## [BRIEF]
Transcribe the entries, keeping every character the same.

MATERIAL SHOWN: Begin

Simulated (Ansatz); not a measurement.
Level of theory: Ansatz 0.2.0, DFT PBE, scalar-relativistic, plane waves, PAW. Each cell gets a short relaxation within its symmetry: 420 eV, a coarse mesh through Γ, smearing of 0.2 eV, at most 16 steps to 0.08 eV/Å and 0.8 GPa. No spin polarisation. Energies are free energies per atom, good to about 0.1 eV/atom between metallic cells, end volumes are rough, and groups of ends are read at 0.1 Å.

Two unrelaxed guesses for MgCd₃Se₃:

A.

MATERIAL SHOWN: End

## [REPLY]
Simulated (Ansatz); not a measurement.
Level of theory: Ansatz 0.2.0, DFT PBE, scalar-relativistic, plane waves, PAW. Each cell gets a short relaxation within its symmetry: 420 eV, a coarse mesh through Γ, smearing of 0.2 eV, at most 16 steps to 0.08 eV/Å and 0.8 GPa. No spin polarisation. Energies are free energies per atom, good to about 0.1 eV/atom between metallic cells, end volumes are rough, and groups of ends are read at 0.1 Å.

Two unrelaxed guesses for MgCd₃Se₃:

A.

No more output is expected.